═════ Records shown ═════

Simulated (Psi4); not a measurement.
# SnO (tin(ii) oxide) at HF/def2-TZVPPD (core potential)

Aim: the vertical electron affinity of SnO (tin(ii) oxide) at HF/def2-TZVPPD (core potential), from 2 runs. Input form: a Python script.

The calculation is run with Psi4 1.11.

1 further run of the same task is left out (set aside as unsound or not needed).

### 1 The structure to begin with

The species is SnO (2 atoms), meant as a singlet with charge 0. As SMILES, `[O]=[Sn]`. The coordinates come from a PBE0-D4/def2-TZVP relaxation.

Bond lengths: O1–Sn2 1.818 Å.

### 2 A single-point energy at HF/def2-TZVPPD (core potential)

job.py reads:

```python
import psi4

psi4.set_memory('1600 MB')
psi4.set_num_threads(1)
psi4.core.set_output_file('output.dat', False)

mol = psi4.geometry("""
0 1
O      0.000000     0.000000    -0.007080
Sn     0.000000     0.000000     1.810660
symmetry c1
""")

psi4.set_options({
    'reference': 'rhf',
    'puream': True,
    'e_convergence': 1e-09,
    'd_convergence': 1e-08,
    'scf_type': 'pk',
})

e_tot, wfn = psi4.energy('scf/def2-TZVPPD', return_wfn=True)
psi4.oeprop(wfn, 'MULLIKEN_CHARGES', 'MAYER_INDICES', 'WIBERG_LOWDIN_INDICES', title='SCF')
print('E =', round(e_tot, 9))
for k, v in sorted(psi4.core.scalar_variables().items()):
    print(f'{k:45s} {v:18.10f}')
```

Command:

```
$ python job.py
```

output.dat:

═════

[Requirement] Repeat, exactly as they stand above, the lines from the line with "# SnO (tin(ii)" to the line with "### 1 The structure to begin with", both lines included.

[Your response]
# SnO (tin(ii) oxide) at HF/def2-TZVPPD (core potential)

Aim: the vertical electron affinity of SnO (tin(ii) oxide) at HF/def2-TZVPPD (core potential), from 2 runs. Input form: a Python script.

The calculation is run with Psi4 1.11.

1 further run of the same task is left out (set aside as unsound or not needed).

### 1 The structure to begin with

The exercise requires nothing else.